Requirement. The lines from the start of the records through the one containing "How strongly does" are to be restated word for word; please include both ends.

[Start of section]
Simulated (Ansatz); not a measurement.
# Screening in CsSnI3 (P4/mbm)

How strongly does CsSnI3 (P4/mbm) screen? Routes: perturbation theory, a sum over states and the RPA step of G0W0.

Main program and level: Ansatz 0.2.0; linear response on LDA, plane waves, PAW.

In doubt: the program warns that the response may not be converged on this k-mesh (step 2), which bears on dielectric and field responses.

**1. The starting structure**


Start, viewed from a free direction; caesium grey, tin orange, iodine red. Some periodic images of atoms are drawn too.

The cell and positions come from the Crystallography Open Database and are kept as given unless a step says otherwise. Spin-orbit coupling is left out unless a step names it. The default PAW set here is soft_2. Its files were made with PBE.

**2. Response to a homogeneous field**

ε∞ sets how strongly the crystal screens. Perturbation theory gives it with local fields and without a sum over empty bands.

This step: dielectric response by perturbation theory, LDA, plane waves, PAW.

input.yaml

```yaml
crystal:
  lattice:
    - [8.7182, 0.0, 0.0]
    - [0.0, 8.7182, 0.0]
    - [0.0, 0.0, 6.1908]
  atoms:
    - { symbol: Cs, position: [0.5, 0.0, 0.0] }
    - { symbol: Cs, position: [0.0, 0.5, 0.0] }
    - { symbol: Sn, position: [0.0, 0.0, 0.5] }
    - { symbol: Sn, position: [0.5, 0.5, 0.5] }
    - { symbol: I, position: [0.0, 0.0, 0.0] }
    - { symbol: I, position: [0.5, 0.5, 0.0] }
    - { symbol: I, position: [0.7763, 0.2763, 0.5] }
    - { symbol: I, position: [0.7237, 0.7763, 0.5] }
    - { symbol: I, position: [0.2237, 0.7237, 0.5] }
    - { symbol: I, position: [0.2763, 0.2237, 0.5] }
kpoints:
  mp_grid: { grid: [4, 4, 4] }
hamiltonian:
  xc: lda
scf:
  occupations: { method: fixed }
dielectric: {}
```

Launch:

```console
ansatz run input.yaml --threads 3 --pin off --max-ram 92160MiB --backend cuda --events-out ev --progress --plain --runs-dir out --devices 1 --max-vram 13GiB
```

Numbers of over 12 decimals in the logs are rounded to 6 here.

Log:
[End of section]

Your solution.
Simulated (Ansatz); not a measurement.
# Screening in CsSnI3 (P4/mbm)

How strongly does CsSnI3 (P4/mbm) screen? Routes: perturbation theory, a sum over states and the RPA step of G0W0.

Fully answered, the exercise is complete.